Information given:
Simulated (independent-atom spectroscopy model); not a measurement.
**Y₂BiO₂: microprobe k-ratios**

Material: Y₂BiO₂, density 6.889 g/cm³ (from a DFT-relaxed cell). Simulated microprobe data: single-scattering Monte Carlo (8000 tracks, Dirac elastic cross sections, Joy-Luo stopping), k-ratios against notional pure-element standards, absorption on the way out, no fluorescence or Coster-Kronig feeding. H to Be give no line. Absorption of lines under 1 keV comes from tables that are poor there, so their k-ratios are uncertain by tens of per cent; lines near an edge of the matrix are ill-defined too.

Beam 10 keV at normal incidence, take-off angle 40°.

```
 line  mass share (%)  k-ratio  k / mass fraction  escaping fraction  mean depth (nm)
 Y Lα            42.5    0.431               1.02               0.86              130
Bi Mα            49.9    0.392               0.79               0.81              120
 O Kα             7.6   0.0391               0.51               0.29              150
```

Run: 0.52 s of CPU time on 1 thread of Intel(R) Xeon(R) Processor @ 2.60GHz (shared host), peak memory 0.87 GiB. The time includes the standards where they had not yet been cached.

Requirement: The response should be an exact copy of every line above.

Worked solution:
Simulated (independent-atom spectroscopy model); not a measurement.
**Y₂BiO₂: microprobe k-ratios**

Material: Y₂BiO₂, density 6.889 g/cm³ (from a DFT-relaxed cell). Simulated microprobe data: single-scattering Monte Carlo (8000 tracks, Dirac elastic cross sections, Joy-Luo stopping), k-ratios against notional pure-element standards, absorption on the way out, no fluorescence or Coster-Kronig feeding. H to Be give no line. Absorption of lines under 1 keV comes from tables that are poor there, so their k-ratios are uncertain by tens of per cent; lines near an edge of the matrix are ill-defined too.

Beam 10 keV at normal incidence, take-off angle 40°.

```
 line  mass share (%)  k-ratio  k / mass fraction  escaping fraction  mean depth (nm)
 Y Lα            42.5    0.431               1.02               0.86              130
Bi Mα            49.9    0.392               0.79               0.81              120
 O Kα             7.6   0.0391               0.51               0.29              150
```

Run: 0.52 s of CPU time on 1 thread of Intel(R) Xeon(R) Processor @ 2.60GHz (shared host), peak memory 0.87 GiB. The time includes the standards where they had not yet been cached.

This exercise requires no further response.